**Data to examine**
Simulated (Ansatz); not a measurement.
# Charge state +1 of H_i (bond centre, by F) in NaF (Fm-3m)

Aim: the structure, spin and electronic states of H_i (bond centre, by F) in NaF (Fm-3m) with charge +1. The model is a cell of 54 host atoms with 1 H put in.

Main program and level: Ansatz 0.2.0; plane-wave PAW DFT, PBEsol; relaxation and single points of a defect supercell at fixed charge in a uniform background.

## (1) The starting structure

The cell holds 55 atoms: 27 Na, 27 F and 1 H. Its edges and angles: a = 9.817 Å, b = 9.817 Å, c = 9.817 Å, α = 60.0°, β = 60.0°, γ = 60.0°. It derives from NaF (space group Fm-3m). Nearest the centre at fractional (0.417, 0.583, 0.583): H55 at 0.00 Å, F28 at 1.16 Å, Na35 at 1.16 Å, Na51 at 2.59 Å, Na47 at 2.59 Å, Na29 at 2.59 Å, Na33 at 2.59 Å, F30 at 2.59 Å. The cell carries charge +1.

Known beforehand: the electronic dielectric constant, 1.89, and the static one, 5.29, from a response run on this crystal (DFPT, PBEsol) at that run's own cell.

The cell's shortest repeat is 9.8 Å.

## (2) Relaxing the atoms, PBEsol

**Work instruction**
Write out all the data again, exactly as it appears.

**Exercise response**
Simulated (Ansatz); not a measurement.
# Charge state +1 of H_i (bond centre, by F) in NaF (Fm-3m)

Aim: the structure, spin and electronic states of H_i (bond centre, by F) in NaF (Fm-3m) with charge +1. The model is a cell of 54 host atoms with 1 H put in.

Main program and level: Ansatz 0.2.0; plane-wave PAW DFT, PBEsol; relaxation and single points of a defect supercell at fixed charge in a uniform background.

## (1) The starting structure

The cell holds 55 atoms: 27 Na, 27 F and 1 H. Its edges and angles: a = 9.817 Å, b = 9.817 Å, c = 9.817 Å, α = 60.0°, β = 60.0°, γ = 60.0°. It derives from NaF (space group Fm-3m). Nearest the centre at fractional (0.417, 0.583, 0.583): H55 at 0.00 Å, F28 at 1.16 Å, Na35 at 1.16 Å, Na51 at 2.59 Å, Na47 at 2.59 Å, Na29 at 2.59 Å, Na33 at 2.59 Å, F30 at 2.59 Å. The cell carries charge +1.

Known beforehand: the electronic dielectric constant, 1.89, and the static one, 5.29, from a response run on this crystal (DFPT, PBEsol) at that run's own cell.

The cell's shortest repeat is 9.8 Å.

## (2) Relaxing the atoms, PBEsol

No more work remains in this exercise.